## [ACTION ITEM]
Produce a verbatim copy of the entries listed below.

╭─ RECORD EXTRACTS
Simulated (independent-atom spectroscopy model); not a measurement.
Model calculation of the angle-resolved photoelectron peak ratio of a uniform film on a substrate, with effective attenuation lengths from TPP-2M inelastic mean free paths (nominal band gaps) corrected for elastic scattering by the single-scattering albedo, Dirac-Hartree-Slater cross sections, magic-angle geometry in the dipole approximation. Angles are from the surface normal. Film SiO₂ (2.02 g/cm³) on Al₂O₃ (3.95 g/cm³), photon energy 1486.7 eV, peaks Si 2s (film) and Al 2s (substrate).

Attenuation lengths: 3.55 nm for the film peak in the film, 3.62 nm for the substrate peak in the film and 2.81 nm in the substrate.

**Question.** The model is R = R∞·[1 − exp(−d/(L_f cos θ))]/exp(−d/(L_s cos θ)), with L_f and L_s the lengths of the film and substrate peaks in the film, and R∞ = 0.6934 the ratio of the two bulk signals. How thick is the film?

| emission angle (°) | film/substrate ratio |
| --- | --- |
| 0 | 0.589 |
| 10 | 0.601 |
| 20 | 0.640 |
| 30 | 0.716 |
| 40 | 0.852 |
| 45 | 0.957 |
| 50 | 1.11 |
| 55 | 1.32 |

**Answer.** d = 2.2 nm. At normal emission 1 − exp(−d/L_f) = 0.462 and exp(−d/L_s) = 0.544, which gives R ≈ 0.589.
╰─

## [WORKED SOLUTION]
Simulated (independent-atom spectroscopy model); not a measurement.
Model calculation of the angle-resolved photoelectron peak ratio of a uniform film on a substrate, with effective attenuation lengths from TPP-2M inelastic mean free paths (nominal band gaps) corrected for elastic scattering by the single-scattering albedo, Dirac-Hartree-Slater cross sections, magic-angle geometry in the dipole approximation. Angles are from the surface normal. Film SiO₂ (2.02 g/cm³) on Al₂O₃ (3.95 g/cm³), photon energy 1486.7 eV, peaks Si 2s (film) and Al 2s (substrate).

Attenuation lengths: 3.55 nm for the film peak in the film, 3.62 nm for the substrate peak in the film and 2.81 nm in the substrate.

**Question.** The model is R = R∞·[1 − exp(−d/(L_f cos θ))]/exp(−d/(L_s cos θ)), with L_f and L_s the lengths of the film and substrate peaks in the film, and R∞ = 0.6934 the ratio of the two bulk signals. How thick is the film?

| emission angle (°) | film/substrate ratio |
| --- | --- |
| 0 | 0.589 |
| 10 | 0.601 |
| 20 | 0.640 |
| 30 | 0.716 |
| 40 | 0.852 |
| 45 | 0.957 |
| 50 | 1.11 |
| 55 | 1.32 |

**Answer.** d = 2.2 nm. At normal emission 1 − exp(−d/L_f) = 0.462 and exp(−d/L_s) = 0.544, which gives R ≈ 0.589.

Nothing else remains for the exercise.